Required action:
Write out the full listing again. Make no alterations.

+-------+
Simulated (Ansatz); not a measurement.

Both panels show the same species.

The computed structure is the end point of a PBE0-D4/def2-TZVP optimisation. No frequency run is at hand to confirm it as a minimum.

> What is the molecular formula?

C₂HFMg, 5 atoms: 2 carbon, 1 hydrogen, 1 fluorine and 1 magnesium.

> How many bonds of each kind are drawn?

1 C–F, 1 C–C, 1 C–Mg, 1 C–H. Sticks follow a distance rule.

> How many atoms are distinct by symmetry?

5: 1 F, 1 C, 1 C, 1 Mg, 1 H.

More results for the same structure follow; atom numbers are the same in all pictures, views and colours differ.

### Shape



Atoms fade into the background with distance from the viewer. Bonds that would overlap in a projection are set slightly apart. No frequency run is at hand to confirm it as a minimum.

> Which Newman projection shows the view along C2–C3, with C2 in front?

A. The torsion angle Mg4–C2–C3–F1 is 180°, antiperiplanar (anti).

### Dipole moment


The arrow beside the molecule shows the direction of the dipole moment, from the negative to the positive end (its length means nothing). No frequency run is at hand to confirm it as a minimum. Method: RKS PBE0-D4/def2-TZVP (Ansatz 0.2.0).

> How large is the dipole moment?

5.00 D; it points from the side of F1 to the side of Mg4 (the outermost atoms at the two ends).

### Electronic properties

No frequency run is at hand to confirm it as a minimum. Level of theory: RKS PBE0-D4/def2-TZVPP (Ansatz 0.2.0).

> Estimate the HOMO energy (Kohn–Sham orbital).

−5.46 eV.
+-------+

Problem solution:
Simulated (Ansatz); not a measurement.

Both panels show the same species.

The computed structure is the end point of a PBE0-D4/def2-TZVP optimisation. No frequency run is at hand to confirm it as a minimum.

> What is the molecular formula?

C₂HFMg, 5 atoms: 2 carbon, 1 hydrogen, 1 fluorine and 1 magnesium.

> How many bonds of each kind are drawn?

1 C–F, 1 C–C, 1 C–Mg, 1 C–H. Sticks follow a distance rule.

> How many atoms are distinct by symmetry?

5: 1 F, 1 C, 1 C, 1 Mg, 1 H.

More results for the same structure follow; atom numbers are the same in all pictures, views and colours differ.

### Shape



Atoms fade into the background with distance from the viewer. Bonds that would overlap in a projection are set slightly apart. No frequency run is at hand to confirm it as a minimum.

> Which Newman projection shows the view along C2–C3, with C2 in front?

A. The torsion angle Mg4–C2–C3–F1 is 180°, antiperiplanar (anti).

### Dipole moment


The arrow beside the molecule shows the direction of the dipole moment, from the negative to the positive end (its length means nothing). No frequency run is at hand to confirm it as a minimum. Method: RKS PBE0-D4/def2-TZVP (Ansatz 0.2.0).

> How large is the dipole moment?

5.00 D; it points from the side of F1 to the side of Mg4 (the outermost atoms at the two ends).

### Electronic properties

No frequency run is at hand to confirm it as a minimum. Level of theory: RKS PBE0-D4/def2-TZVPP (Ansatz 0.2.0).

> Estimate the HOMO energy (Kohn–Sham orbital).

−5.46 eV.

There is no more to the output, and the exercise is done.